## STUDY MATERIAL:
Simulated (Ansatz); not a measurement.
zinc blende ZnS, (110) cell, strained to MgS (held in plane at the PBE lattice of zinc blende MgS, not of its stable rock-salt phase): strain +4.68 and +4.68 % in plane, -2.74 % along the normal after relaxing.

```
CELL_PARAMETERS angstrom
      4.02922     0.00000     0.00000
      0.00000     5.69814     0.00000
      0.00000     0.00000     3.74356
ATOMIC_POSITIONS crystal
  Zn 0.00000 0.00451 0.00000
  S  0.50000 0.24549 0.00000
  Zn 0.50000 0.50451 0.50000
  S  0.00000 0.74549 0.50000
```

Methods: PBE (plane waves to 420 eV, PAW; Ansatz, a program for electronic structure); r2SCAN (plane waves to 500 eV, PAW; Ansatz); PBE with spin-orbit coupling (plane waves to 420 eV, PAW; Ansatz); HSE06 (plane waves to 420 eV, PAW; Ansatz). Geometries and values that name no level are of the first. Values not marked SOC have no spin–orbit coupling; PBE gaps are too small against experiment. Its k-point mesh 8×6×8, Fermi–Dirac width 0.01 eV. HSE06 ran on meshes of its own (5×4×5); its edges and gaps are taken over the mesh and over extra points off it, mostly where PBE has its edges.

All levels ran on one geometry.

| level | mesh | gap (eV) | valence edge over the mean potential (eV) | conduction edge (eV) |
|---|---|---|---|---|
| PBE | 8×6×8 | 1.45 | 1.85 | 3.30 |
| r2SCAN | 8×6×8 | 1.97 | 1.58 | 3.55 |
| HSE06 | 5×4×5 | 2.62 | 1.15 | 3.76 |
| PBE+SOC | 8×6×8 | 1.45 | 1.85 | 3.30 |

## WORK REQUEST:
What you retype should run from the first line of the entries above through the line containing "1.15 | 3.76 |", exactly and in full.

## WRITTEN REPLY:
Simulated (Ansatz); not a measurement.
zinc blende ZnS, (110) cell, strained to MgS (held in plane at the PBE lattice of zinc blende MgS, not of its stable rock-salt phase): strain +4.68 and +4.68 % in plane, -2.74 % along the normal after relaxing.

```
CELL_PARAMETERS angstrom
      4.02922     0.00000     0.00000
      0.00000     5.69814     0.00000
      0.00000     0.00000     3.74356
ATOMIC_POSITIONS crystal
  Zn 0.00000 0.00451 0.00000
  S  0.50000 0.24549 0.00000
  Zn 0.50000 0.50451 0.50000
  S  0.00000 0.74549 0.50000
```

Methods: PBE (plane waves to 420 eV, PAW; Ansatz, a program for electronic structure); r2SCAN (plane waves to 500 eV, PAW; Ansatz); PBE with spin-orbit coupling (plane waves to 420 eV, PAW; Ansatz); HSE06 (plane waves to 420 eV, PAW; Ansatz). Geometries and values that name no level are of the first. Values not marked SOC have no spin–orbit coupling; PBE gaps are too small against experiment. Its k-point mesh 8×6×8, Fermi–Dirac width 0.01 eV. HSE06 ran on meshes of its own (5×4×5); its edges and gaps are taken over the mesh and over extra points off it, mostly where PBE has its edges.

All levels ran on one geometry.

| level | mesh | gap (eV) | valence edge over the mean potential (eV) | conduction edge (eV) |
|---|---|---|---|---|
| PBE | 8×6×8 | 1.45 | 1.85 | 3.30 |
| r2SCAN | 8×6×8 | 1.97 | 1.58 | 3.55 |
| HSE06 | 5×4×5 | 2.62 | 1.15 | 3.76 |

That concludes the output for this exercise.